┌──

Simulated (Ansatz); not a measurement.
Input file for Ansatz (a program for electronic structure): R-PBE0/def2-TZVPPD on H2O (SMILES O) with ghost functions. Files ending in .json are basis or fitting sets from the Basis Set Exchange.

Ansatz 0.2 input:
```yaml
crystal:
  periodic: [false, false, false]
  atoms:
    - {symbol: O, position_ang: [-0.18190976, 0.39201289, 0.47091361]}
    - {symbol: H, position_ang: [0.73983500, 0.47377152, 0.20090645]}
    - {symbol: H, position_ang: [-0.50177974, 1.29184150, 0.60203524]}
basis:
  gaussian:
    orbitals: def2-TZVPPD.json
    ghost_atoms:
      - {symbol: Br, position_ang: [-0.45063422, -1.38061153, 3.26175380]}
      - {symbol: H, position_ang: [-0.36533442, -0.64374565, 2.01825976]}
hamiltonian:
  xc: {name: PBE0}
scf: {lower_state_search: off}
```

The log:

└──

Write out every record, exactly as written.

§ Task output
Simulated (Ansatz); not a measurement.
Input file for Ansatz (a program for electronic structure): R-PBE0/def2-TZVPPD on H2O (SMILES O) with ghost functions. Files ending in .json are basis or fitting sets from the Basis Set Exchange.

Ansatz 0.2 input:
```yaml
crystal:
  periodic: [false, false, false]
  atoms:
    - {symbol: O, position_ang: [-0.18190976, 0.39201289, 0.47091361]}
    - {symbol: H, position_ang: [0.73983500, 0.47377152, 0.20090645]}
    - {symbol: H, position_ang: [-0.50177974, 1.29184150, 0.60203524]}
basis:
  gaussian:
    orbitals: def2-TZVPPD.json
    ghost_atoms:
      - {symbol: Br, position_ang: [-0.45063422, -1.38061153, 3.26175380]}
      - {symbol: H, position_ang: [-0.36533442, -0.64374565, 2.01825976]}
hamiltonian:
  xc: {name: PBE0}
scf: {lower_state_search: off}
```

The log:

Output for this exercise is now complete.